◆ **TASK ITEM**: Find the line holding "Aim: solve CoCl2, rutile" in the entries below. Give it again exactly, along with every line after it up to and including the line holding "### 1 Geometry".

◆ **DATASET ENTRIES**:
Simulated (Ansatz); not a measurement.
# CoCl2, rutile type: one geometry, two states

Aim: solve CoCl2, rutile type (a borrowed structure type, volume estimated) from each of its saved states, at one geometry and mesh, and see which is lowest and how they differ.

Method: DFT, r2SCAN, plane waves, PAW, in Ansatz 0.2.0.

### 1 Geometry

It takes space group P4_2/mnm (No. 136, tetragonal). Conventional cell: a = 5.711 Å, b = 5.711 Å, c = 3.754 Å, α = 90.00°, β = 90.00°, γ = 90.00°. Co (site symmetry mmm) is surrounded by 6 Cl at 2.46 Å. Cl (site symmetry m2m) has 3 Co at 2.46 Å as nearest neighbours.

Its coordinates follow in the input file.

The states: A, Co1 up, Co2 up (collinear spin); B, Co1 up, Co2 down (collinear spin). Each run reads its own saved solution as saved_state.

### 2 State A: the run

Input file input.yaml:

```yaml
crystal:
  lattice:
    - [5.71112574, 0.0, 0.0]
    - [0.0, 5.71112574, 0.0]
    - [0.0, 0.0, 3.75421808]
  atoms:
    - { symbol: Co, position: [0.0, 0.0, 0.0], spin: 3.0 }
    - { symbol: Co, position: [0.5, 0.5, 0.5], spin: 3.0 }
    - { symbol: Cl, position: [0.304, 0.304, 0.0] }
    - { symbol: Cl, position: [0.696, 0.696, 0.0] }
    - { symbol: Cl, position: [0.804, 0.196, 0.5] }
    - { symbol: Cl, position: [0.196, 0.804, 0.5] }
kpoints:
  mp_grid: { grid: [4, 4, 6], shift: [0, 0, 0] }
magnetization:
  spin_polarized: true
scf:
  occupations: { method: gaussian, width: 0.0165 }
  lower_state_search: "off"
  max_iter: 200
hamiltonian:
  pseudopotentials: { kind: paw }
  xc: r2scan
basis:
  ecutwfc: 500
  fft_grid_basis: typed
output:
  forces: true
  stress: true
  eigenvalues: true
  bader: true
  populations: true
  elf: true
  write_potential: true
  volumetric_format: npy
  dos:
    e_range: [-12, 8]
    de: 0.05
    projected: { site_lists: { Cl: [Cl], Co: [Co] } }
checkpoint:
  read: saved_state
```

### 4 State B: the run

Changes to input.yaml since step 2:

◆ **EXERCISE RESPONSE**:
Aim: solve CoCl2, rutile type (a borrowed structure type, volume estimated) from each of its saved states, at one geometry and mesh, and see which is lowest and how they differ.

Method: DFT, r2SCAN, plane waves, PAW, in Ansatz 0.2.0.

### 1 Geometry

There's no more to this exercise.